- - - - -

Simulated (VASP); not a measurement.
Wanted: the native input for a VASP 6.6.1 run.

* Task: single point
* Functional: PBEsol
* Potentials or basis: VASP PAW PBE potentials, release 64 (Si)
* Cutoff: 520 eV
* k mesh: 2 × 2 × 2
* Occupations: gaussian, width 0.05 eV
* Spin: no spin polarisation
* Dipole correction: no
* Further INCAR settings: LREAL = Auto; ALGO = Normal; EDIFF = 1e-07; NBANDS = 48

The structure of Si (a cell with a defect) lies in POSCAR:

- - - - -

> _Work task_
Would you set down every entry again, exactly?

> _Task output_
Simulated (VASP); not a measurement.
Wanted: the native input for a VASP 6.6.1 run.

* Task: single point
* Functional: PBEsol
* Potentials or basis: VASP PAW PBE potentials, release 64 (Si)
* Cutoff: 520 eV
* k mesh: 2 × 2 × 2
* Occupations: gaussian, width 0.05 eV
* Spin: no spin polarisation
* Dipole correction: no
* Further INCAR settings: LREAL = Auto; ALGO = Normal; EDIFF = 1e-07; NBANDS = 48

The structure of Si (a cell with a defect) lies in POSCAR:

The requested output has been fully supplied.